**Work task**
A complete, exact retyping of the data below is required.

++++++++

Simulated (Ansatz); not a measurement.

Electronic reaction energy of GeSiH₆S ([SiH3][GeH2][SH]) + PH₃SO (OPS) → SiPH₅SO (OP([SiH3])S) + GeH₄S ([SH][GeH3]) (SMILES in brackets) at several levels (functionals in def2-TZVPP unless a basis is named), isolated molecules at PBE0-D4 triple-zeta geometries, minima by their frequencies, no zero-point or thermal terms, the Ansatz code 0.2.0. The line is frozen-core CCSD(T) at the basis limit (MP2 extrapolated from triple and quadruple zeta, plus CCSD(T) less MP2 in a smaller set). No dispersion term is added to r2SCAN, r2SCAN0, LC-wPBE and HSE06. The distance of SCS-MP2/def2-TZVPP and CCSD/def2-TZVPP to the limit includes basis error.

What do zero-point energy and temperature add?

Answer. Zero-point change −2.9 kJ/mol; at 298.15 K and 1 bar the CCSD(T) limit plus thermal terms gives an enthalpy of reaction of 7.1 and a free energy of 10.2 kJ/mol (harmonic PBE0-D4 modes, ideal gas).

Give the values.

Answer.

++++++++

**Problem solution**
Simulated (Ansatz); not a measurement.

Electronic reaction energy of GeSiH₆S ([SiH3][GeH2][SH]) + PH₃SO (OPS) → SiPH₅SO (OP([SiH3])S) + GeH₄S ([SH][GeH3]) (SMILES in brackets) at several levels (functionals in def2-TZVPP unless a basis is named), isolated molecules at PBE0-D4 triple-zeta geometries, minima by their frequencies, no zero-point or thermal terms, the Ansatz code 0.2.0. The line is frozen-core CCSD(T) at the basis limit (MP2 extrapolated from triple and quadruple zeta, plus CCSD(T) less MP2 in a smaller set). No dispersion term is added to r2SCAN, r2SCAN0, LC-wPBE and HSE06. The distance of SCS-MP2/def2-TZVPP and CCSD/def2-TZVPP to the limit includes basis error.

What do zero-point energy and temperature add?

Answer. Zero-point change −2.9 kJ/mol; at 298.15 K and 1 bar the CCSD(T) limit plus thermal terms gives an enthalpy of reaction of 7.1 and a free energy of 10.2 kJ/mol (harmonic PBE0-D4 modes, ideal gas).

Give the values.

Answer.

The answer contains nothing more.